▸ **ACTION ITEM**
Please write out all of the entries without altering anything.

▸ **EXTRACTED INFORMATION**
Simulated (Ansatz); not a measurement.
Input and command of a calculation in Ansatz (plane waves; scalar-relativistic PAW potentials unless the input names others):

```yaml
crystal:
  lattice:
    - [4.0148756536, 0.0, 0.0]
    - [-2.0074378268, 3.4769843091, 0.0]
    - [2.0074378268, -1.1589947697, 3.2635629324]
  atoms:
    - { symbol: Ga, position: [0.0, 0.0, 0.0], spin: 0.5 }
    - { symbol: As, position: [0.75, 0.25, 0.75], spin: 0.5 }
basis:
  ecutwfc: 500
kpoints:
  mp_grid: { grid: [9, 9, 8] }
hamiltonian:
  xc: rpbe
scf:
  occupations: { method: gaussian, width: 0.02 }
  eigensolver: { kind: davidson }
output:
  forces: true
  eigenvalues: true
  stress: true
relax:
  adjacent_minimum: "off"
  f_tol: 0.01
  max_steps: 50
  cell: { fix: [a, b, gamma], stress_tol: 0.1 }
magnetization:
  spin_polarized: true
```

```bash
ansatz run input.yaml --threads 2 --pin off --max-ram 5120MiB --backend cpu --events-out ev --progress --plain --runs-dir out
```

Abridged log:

▸ **TASK ANSWER**
Simulated (Ansatz); not a measurement.
Input and command of a calculation in Ansatz (plane waves; scalar-relativistic PAW potentials unless the input names others):

```yaml
crystal:
  lattice:
    - [4.0148756536, 0.0, 0.0]
    - [-2.0074378268, 3.4769843091, 0.0]
    - [2.0074378268, -1.1589947697, 3.2635629324]
  atoms:
    - { symbol: Ga, position: [0.0, 0.0, 0.0], spin: 0.5 }
    - { symbol: As, position: [0.75, 0.25, 0.75], spin: 0.5 }
basis:
  ecutwfc: 500
kpoints:
  mp_grid: { grid: [9, 9, 8] }
hamiltonian:
  xc: rpbe
scf:
  occupations: { method: gaussian, width: 0.02 }
  eigensolver: { kind: davidson }
output:
  forces: true
  eigenvalues: true
  stress: true
relax:
  adjacent_minimum: "off"
  f_tol: 0.01
  max_steps: 50
  cell: { fix: [a, b, gamma], stress_tol: 0.1 }
magnetization:
  spin_polarized: true
```

```bash
ansatz run input.yaml --threads 2 --pin off --max-ram 5120MiB --backend cpu --events-out ev --progress --plain --runs-dir out
```

Abridged log:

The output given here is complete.